--- START ---

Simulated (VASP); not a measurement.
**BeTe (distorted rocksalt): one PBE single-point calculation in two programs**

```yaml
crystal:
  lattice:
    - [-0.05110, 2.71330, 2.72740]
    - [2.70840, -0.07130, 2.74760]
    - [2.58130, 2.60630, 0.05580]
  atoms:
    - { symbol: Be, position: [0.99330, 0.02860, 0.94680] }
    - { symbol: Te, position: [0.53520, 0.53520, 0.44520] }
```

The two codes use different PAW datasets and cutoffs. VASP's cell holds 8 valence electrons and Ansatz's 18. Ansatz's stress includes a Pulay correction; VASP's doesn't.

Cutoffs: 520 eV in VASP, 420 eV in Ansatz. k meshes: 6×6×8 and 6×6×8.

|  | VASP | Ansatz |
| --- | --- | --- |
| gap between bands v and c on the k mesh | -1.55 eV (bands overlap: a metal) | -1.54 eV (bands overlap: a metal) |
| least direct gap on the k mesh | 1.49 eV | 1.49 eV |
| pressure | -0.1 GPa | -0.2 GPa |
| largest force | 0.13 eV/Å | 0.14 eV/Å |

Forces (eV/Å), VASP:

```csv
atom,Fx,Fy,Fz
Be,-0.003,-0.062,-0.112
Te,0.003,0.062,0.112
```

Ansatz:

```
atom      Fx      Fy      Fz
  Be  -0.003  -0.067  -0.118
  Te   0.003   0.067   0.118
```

--- END ---

Task item
Using the entries above, output exactly the lines between the line holding "Cutoffs: 520 eV" and the line holding "-1.54 eV (bands overlap: a metal) |", end lines included, and nothing more.

Written solution
Cutoffs: 520 eV in VASP, 420 eV in Ansatz. k meshes: 6×6×8 and 6×6×8.

|  | VASP | Ansatz |
| --- | --- | --- |
| gap between bands v and c on the k mesh | -1.55 eV (bands overlap: a metal) | -1.54 eV (bands overlap: a metal) |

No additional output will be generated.